* [Supplied information]
# # #
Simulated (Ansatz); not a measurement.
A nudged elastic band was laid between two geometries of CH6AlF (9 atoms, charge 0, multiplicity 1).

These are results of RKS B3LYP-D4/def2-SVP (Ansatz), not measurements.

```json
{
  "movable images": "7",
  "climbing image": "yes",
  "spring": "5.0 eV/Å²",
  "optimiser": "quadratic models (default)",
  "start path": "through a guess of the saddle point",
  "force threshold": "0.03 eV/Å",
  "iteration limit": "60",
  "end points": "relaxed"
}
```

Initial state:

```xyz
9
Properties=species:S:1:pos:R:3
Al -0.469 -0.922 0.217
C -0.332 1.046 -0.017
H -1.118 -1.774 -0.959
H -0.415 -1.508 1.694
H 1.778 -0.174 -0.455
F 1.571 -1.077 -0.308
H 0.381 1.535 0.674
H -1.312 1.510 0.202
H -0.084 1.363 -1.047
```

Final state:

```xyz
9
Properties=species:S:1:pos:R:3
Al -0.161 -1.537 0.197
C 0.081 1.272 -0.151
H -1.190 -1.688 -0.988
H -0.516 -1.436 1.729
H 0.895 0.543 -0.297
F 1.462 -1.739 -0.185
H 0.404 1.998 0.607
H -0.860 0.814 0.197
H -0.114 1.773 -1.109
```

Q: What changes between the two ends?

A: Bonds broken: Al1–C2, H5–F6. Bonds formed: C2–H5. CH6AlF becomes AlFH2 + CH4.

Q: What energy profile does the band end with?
# # #

* [Action item] Retype the records exactly.

* [Task output]
Simulated (Ansatz); not a measurement.
A nudged elastic band was laid between two geometries of CH6AlF (9 atoms, charge 0, multiplicity 1).

These are results of RKS B3LYP-D4/def2-SVP (Ansatz), not measurements.

```json
{
  "movable images": "7",
  "climbing image": "yes",
  "spring": "5.0 eV/Å²",
  "optimiser": "quadratic models (default)",
  "start path": "through a guess of the saddle point",
  "force threshold": "0.03 eV/Å",
  "iteration limit": "60",
  "end points": "relaxed"
}
```

Initial state:

```xyz
9
Properties=species:S:1:pos:R:3
Al -0.469 -0.922 0.217
C -0.332 1.046 -0.017
H -1.118 -1.774 -0.959
H -0.415 -1.508 1.694
H 1.778 -0.174 -0.455
F 1.571 -1.077 -0.308
H 0.381 1.535 0.674
H -1.312 1.510 0.202
H -0.084 1.363 -1.047
```

Final state:

```xyz
9
Properties=species:S:1:pos:R:3
Al -0.161 -1.537 0.197
C 0.081 1.272 -0.151
H -1.190 -1.688 -0.988
H -0.516 -1.436 1.729
H 0.895 0.543 -0.297
F 1.462 -1.739 -0.185
H 0.404 1.998 0.607
H -0.860 0.814 0.197
H -0.114 1.773 -1.109
```

Q: What changes between the two ends?

A: Bonds broken: Al1–C2, H5–F6. Bonds formed: C2–H5. CH6AlF becomes AlFH2 + CH4.

Q: What energy profile does the band end with?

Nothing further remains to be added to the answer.